═══ Data excerpts

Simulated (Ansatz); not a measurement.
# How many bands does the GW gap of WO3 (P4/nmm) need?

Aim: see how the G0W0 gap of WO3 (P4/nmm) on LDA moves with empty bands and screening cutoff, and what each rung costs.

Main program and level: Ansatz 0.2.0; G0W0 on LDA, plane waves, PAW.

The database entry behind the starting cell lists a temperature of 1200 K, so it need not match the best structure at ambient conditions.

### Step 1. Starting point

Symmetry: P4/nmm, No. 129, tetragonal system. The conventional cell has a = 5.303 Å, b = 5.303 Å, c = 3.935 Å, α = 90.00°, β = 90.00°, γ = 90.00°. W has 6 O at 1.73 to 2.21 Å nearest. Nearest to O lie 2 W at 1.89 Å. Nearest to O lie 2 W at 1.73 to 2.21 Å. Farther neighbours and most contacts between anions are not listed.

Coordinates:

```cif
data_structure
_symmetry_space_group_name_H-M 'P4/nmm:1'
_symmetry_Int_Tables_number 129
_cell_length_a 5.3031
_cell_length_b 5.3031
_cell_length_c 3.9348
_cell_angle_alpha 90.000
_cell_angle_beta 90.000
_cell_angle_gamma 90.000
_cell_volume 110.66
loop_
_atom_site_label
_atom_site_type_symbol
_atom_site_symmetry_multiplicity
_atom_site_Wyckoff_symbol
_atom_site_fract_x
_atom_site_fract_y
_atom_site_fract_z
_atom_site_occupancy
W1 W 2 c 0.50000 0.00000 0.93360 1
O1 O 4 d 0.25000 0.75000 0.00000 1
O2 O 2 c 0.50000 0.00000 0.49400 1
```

══════

# Required action:
Set down, exactly as written, each line of the data from its opening line through the one containing "Main program and". Output nothing more.

# Written answer:
Simulated (Ansatz); not a measurement.
# How many bands does the GW gap of WO3 (P4/nmm) need?

Aim: see how the G0W0 gap of WO3 (P4/nmm) on LDA moves with empty bands and screening cutoff, and what each rung costs.

Main program and level: Ansatz 0.2.0; G0W0 on LDA, plane waves, PAW.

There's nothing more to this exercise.